※

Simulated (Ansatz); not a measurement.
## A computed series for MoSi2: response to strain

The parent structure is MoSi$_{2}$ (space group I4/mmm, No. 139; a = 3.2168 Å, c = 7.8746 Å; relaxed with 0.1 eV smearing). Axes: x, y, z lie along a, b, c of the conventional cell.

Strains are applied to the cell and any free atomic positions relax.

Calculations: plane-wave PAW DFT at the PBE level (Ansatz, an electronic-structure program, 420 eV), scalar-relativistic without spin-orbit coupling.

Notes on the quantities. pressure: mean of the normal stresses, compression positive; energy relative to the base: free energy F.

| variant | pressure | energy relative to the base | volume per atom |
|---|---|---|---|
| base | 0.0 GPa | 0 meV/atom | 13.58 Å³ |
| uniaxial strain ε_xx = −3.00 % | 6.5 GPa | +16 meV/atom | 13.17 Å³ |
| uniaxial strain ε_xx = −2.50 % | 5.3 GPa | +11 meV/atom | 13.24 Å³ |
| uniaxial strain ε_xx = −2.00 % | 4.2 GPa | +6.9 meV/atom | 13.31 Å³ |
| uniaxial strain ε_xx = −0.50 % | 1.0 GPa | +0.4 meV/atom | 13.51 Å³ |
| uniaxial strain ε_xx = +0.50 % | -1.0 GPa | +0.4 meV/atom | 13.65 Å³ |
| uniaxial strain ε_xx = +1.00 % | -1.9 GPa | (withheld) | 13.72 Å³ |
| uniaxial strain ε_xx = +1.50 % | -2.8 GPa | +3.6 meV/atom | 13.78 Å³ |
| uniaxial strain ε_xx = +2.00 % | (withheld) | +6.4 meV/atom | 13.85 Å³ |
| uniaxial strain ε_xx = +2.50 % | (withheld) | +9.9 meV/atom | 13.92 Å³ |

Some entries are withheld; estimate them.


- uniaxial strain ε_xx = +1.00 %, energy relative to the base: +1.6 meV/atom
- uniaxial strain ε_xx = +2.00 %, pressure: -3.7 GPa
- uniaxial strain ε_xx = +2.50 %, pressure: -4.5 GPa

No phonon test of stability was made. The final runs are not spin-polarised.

※

(WORK INSTRUCTION): Lines from the first one above through the line containing "- uniaxial strain ε_xx = +2.50" are to be retyped exactly, both included, and nothing more.

(TASK SOLUTION):
Simulated (Ansatz); not a measurement.
## A computed series for MoSi2: response to strain

The parent structure is MoSi$_{2}$ (space group I4/mmm, No. 139; a = 3.2168 Å, c = 7.8746 Å; relaxed with 0.1 eV smearing). Axes: x, y, z lie along a, b, c of the conventional cell.

Strains are applied to the cell and any free atomic positions relax.

Calculations: plane-wave PAW DFT at the PBE level (Ansatz, an electronic-structure program, 420 eV), scalar-relativistic without spin-orbit coupling.

Notes on the quantities. pressure: mean of the normal stresses, compression positive; energy relative to the base: free energy F.

| variant | pressure | energy relative to the base | volume per atom |
|---|---|---|---|
| base | 0.0 GPa | 0 meV/atom | 13.58 Å³ |
| uniaxial strain ε_xx = −3.00 % | 6.5 GPa | +16 meV/atom | 13.17 Å³ |
| uniaxial strain ε_xx = −2.50 % | 5.3 GPa | +11 meV/atom | 13.24 Å³ |
| uniaxial strain ε_xx = −2.00 % | 4.2 GPa | +6.9 meV/atom | 13.31 Å³ |
| uniaxial strain ε_xx = −0.50 % | 1.0 GPa | +0.4 meV/atom | 13.51 Å³ |
| uniaxial strain ε_xx = +0.50 % | -1.0 GPa | +0.4 meV/atom | 13.65 Å³ |
| uniaxial strain ε_xx = +1.00 % | -1.9 GPa | (withheld) | 13.72 Å³ |
| uniaxial strain ε_xx = +1.50 % | -2.8 GPa | +3.6 meV/atom | 13.78 Å³ |
| uniaxial strain ε_xx = +2.00 % | (withheld) | +6.4 meV/atom | 13.85 Å³ |
| uniaxial strain ε_xx = +2.50 % | (withheld) | +9.9 meV/atom | 13.92 Å³ |

Some entries are withheld; estimate them.


- uniaxial strain ε_xx = +1.00 %, energy relative to the base: +1.6 meV/atom
- uniaxial strain ε_xx = +2.00 %, pressure: -3.7 GPa
- uniaxial strain ε_xx = +2.50 %, pressure: -4.5 GPa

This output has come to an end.